▶ **Dataset**
★ ★ ★ ★ ★ ★ ★
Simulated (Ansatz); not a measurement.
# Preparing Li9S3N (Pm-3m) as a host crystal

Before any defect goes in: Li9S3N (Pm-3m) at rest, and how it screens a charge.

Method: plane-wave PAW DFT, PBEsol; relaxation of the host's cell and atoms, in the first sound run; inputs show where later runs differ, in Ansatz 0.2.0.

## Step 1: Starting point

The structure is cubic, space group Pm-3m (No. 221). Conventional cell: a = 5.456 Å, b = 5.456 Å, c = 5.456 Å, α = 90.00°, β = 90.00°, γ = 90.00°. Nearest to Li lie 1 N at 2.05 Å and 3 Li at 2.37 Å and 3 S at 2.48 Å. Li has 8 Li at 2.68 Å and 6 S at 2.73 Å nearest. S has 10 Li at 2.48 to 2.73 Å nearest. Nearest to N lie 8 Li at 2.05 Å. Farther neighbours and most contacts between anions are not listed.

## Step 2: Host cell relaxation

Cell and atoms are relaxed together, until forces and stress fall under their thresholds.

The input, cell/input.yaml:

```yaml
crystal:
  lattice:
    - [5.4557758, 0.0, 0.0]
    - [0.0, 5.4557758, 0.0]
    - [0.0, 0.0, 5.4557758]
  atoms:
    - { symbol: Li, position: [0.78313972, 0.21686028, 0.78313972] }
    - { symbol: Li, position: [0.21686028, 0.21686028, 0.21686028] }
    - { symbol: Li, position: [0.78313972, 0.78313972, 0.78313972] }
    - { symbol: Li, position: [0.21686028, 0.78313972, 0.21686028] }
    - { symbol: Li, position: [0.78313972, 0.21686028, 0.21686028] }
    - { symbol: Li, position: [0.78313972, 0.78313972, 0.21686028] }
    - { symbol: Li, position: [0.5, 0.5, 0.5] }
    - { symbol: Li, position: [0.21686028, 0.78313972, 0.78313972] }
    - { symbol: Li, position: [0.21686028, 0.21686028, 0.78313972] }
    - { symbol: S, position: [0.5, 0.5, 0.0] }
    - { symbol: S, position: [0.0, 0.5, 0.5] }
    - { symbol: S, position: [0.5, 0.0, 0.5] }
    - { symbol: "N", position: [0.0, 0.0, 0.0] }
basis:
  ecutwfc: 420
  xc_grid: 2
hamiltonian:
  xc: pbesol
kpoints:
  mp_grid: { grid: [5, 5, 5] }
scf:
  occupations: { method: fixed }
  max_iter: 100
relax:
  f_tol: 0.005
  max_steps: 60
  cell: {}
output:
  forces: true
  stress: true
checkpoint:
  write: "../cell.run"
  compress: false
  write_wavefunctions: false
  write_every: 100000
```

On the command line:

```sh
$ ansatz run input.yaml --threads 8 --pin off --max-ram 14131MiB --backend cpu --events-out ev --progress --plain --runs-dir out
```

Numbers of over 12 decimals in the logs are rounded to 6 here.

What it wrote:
★ ★ ★ ★ ★ ★ ★

▶ **Requirement**
Your task is to reproduce the entries exactly, starting at the first line and ending with the line containing "## Step 2: Host cell relaxation".

▶ **Solution**
Simulated (Ansatz); not a measurement.
# Preparing Li9S3N (Pm-3m) as a host crystal

Before any defect goes in: Li9S3N (Pm-3m) at rest, and how it screens a charge.

Method: plane-wave PAW DFT, PBEsol; relaxation of the host's cell and atoms, in the first sound run; inputs show where later runs differ, in Ansatz 0.2.0.

## Step 1: Starting point

The structure is cubic, space group Pm-3m (No. 221). Conventional cell: a = 5.456 Å, b = 5.456 Å, c = 5.456 Å, α = 90.00°, β = 90.00°, γ = 90.00°. Nearest to Li lie 1 N at 2.05 Å and 3 Li at 2.37 Å and 3 S at 2.48 Å. Li has 8 Li at 2.68 Å and 6 S at 2.73 Å nearest. S has 10 Li at 2.48 to 2.73 Å nearest. Nearest to N lie 8 Li at 2.05 Å. Farther neighbours and most contacts between anions are not listed.

## Step 2: Host cell relaxation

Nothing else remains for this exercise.